• • •

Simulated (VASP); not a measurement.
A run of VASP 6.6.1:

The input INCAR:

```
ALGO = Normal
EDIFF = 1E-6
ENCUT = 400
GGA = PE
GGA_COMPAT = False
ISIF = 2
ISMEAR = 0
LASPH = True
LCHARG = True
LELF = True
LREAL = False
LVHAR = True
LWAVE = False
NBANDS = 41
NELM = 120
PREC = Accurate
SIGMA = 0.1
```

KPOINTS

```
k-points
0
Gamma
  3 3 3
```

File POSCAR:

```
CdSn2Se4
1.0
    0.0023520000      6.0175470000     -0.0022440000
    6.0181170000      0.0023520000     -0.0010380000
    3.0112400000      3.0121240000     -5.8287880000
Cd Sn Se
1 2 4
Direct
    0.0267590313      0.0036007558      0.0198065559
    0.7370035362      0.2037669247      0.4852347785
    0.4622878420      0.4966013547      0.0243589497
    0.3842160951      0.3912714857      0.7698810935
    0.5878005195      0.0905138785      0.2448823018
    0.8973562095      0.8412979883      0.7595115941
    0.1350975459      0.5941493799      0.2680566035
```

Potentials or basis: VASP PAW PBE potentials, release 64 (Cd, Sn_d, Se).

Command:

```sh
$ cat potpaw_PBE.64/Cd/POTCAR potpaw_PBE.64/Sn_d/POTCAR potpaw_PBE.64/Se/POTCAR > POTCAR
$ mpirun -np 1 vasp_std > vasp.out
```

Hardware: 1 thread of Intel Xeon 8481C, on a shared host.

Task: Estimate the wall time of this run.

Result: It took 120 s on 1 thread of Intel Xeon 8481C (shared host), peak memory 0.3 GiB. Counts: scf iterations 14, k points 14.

• • •

--- WORK TASK ---
Quote every line of the records above, from the first down to the one holding "Task: Estimate the wall time of this run.", exactly as written.

--- EXPECTED ANSWER ---
Simulated (VASP); not a measurement.
A run of VASP 6.6.1:

The input INCAR:

```
ALGO = Normal
EDIFF = 1E-6
ENCUT = 400
GGA = PE
GGA_COMPAT = False
ISIF = 2
ISMEAR = 0
LASPH = True
LCHARG = True
LELF = True
LREAL = False
LVHAR = True
LWAVE = False
NBANDS = 41
NELM = 120
PREC = Accurate
SIGMA = 0.1
```

KPOINTS

```
k-points
0
Gamma
  3 3 3
```

File POSCAR:

```
CdSn2Se4
1.0
    0.0023520000      6.0175470000     -0.0022440000
    6.0181170000      0.0023520000     -0.0010380000
    3.0112400000      3.0121240000     -5.8287880000
Cd Sn Se
1 2 4
Direct
    0.0267590313      0.0036007558      0.0198065559
    0.7370035362      0.2037669247      0.4852347785
    0.4622878420      0.4966013547      0.0243589497
    0.3842160951      0.3912714857      0.7698810935
    0.5878005195      0.0905138785      0.2448823018
    0.8973562095      0.8412979883      0.7595115941
    0.1350975459      0.5941493799      0.2680566035
```

Potentials or basis: VASP PAW PBE potentials, release 64 (Cd, Sn_d, Se).

Command:

```sh
$ cat potpaw_PBE.64/Cd/POTCAR potpaw_PBE.64/Sn_d/POTCAR potpaw_PBE.64/Se/POTCAR > POTCAR
$ mpirun -np 1 vasp_std > vasp.out
```

Hardware: 1 thread of Intel Xeon 8481C, on a shared host.

Task: Estimate the wall time of this run.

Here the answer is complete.